- _Task item_
Line by line, restate the material exactly.

- _Extracted information_
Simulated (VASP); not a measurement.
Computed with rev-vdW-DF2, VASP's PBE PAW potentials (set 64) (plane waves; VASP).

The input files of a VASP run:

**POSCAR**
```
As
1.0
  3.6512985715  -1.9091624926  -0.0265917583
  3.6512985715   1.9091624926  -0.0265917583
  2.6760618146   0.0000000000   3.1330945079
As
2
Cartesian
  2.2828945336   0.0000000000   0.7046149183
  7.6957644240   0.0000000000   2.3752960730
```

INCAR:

- _Your response_
Simulated (VASP); not a measurement.
Computed with rev-vdW-DF2, VASP's PBE PAW potentials (set 64) (plane waves; VASP).

The input files of a VASP run:

**POSCAR**
```
As
1.0
  3.6512985715  -1.9091624926  -0.0265917583
  3.6512985715   1.9091624926  -0.0265917583
  2.6760618146   0.0000000000   3.1330945079
As
2
Cartesian
  2.2828945336   0.0000000000   0.7046149183
  7.6957644240   0.0000000000   2.3752960730
```

INCAR:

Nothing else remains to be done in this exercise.